-- Given data follows --
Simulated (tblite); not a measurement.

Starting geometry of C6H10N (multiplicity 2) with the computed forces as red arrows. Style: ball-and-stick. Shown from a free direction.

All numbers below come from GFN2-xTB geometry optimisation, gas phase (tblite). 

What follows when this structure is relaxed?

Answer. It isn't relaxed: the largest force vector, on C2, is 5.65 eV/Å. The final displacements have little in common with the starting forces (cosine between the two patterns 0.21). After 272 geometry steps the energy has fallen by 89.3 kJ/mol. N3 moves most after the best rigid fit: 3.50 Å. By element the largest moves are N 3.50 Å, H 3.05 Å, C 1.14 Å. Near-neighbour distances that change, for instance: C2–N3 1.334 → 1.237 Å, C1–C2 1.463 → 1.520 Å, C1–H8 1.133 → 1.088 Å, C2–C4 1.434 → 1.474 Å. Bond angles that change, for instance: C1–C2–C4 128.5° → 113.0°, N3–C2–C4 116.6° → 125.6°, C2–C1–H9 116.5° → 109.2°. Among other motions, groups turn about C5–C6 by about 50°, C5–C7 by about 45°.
-- Given data concluded --

• **Assigned task**: Print, from the entries above, the line with "Starting geometry of", the line with "What follows when this structure is relaxed?" and all lines between them, exactly and with nothing else.

• **Written reply**:
Starting geometry of C6H10N (multiplicity 2) with the computed forces as red arrows. Style: ball-and-stick. Shown from a free direction.

All numbers below come from GFN2-xTB geometry optimisation, gas phase (tblite). 

What follows when this structure is relaxed?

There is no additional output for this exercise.